**Exercise data**.
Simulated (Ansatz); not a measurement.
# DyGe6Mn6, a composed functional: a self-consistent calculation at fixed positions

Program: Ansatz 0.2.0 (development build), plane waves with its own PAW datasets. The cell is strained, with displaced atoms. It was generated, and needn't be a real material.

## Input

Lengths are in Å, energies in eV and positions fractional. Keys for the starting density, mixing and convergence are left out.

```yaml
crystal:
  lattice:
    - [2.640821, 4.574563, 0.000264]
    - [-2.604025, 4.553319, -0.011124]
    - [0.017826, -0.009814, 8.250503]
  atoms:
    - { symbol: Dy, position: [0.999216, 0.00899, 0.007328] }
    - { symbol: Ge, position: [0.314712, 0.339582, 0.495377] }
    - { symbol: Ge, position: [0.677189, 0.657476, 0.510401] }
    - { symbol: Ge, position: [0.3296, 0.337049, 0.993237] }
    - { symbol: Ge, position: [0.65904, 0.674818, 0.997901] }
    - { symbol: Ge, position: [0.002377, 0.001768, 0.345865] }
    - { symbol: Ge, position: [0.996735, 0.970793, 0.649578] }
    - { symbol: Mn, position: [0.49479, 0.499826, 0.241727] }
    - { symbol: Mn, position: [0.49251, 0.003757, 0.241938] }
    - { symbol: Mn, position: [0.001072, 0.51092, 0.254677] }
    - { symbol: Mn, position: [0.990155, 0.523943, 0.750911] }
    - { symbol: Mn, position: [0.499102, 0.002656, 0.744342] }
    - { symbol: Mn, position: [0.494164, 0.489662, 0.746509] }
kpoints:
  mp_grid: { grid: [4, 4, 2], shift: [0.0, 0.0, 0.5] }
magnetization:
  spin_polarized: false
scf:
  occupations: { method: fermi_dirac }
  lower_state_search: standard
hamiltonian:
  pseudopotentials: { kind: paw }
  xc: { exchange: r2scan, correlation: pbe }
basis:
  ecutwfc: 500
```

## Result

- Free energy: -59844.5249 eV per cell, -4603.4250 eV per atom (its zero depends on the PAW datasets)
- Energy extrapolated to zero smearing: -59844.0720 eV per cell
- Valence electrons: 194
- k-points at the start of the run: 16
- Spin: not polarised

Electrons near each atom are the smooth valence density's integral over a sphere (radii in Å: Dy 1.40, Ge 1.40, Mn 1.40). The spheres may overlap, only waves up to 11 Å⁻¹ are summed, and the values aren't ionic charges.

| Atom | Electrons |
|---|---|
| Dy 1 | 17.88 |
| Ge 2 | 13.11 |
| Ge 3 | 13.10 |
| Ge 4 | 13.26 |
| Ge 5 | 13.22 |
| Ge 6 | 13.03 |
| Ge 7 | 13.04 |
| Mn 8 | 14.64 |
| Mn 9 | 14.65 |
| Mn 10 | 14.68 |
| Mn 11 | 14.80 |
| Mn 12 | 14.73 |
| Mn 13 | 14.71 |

**Work request**. Reproduce, character for character, only the lines of the preceding data that start at the line with "Electrons near each" and end at the line with "12 | 14.73 |", both included.

**Answer space**.
Electrons near each atom are the smooth valence density's integral over a sphere (radii in Å: Dy 1.40, Ge 1.40, Mn 1.40). The spheres may overlap, only waves up to 11 Å⁻¹ are summed, and the values aren't ionic charges.

| Atom | Electrons |
|---|---|
| Dy 1 | 17.88 |
| Ge 2 | 13.11 |
| Ge 3 | 13.10 |
| Ge 4 | 13.26 |
| Ge 5 | 13.22 |
| Ge 6 | 13.03 |
| Ge 7 | 13.04 |
| Mn 8 | 14.64 |
| Mn 9 | 14.65 |
| Mn 10 | 14.68 |
| Mn 11 | 14.80 |
| Mn 12 | 14.73 |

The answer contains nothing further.